# # # # # # #

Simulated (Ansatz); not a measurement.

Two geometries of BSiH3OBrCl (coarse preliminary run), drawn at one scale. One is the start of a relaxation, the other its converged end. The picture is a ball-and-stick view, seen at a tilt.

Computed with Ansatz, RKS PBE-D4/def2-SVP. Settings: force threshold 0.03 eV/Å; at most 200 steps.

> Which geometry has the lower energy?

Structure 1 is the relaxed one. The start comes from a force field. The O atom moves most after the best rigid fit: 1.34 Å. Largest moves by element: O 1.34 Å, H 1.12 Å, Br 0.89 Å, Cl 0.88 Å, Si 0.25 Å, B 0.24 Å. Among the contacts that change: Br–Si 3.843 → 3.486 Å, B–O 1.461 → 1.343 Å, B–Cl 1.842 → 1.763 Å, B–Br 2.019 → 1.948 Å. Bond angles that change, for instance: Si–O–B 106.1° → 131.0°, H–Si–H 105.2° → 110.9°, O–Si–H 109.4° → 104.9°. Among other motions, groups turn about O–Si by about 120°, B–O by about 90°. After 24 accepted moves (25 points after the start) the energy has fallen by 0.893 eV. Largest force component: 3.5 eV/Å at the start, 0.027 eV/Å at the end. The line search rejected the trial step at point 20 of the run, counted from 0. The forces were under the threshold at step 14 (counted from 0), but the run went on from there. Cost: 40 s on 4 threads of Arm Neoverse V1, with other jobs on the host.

# # # # # # #

# WORK INSTRUCTION:
Above are the entries. Output exactly the lines beginning with the line that has "Computed with Ansatz, RKS" and ending with the line that has "the lower energy?".

# WRITTEN REPLY:
Computed with Ansatz, RKS PBE-D4/def2-SVP. Settings: force threshold 0.03 eV/Å; at most 200 steps.

> Which geometry has the lower energy?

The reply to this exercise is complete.